→ Work instruction: For this exercise, restate the records word for word.

○ ○ ○
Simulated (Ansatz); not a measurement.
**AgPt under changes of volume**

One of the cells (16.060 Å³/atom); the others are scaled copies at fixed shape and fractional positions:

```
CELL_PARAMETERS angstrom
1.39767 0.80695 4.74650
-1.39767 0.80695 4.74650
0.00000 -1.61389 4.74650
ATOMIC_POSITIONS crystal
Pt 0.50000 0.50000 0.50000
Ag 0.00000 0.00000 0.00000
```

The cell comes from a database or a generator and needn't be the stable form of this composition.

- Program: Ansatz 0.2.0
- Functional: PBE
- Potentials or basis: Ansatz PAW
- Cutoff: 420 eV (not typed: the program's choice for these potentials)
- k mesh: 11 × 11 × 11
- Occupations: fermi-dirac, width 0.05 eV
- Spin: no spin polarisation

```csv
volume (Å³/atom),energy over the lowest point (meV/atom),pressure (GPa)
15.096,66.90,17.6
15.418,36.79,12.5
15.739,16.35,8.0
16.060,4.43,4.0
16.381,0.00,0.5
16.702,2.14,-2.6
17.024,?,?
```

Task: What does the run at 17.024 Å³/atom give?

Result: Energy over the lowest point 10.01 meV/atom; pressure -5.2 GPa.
○ ○ ○

→ Your solution:
Simulated (Ansatz); not a measurement.
**AgPt under changes of volume**

One of the cells (16.060 Å³/atom); the others are scaled copies at fixed shape and fractional positions:

```
CELL_PARAMETERS angstrom
1.39767 0.80695 4.74650
-1.39767 0.80695 4.74650
0.00000 -1.61389 4.74650
ATOMIC_POSITIONS crystal
Pt 0.50000 0.50000 0.50000
Ag 0.00000 0.00000 0.00000
```

The cell comes from a database or a generator and needn't be the stable form of this composition.

- Program: Ansatz 0.2.0
- Functional: PBE
- Potentials or basis: Ansatz PAW
- Cutoff: 420 eV (not typed: the program's choice for these potentials)
- k mesh: 11 × 11 × 11
- Occupations: fermi-dirac, width 0.05 eV
- Spin: no spin polarisation

```csv
volume (Å³/atom),energy over the lowest point (meV/atom),pressure (GPa)
15.096,66.90,17.6
15.418,36.79,12.5
15.739,16.35,8.0
16.060,4.43,4.0
16.381,0.00,0.5
16.702,2.14,-2.6
17.024,?,?
```

Task: What does the run at 17.024 Å³/atom give?

Result: Energy over the lowest point 10.01 meV/atom; pressure -5.2 GPa.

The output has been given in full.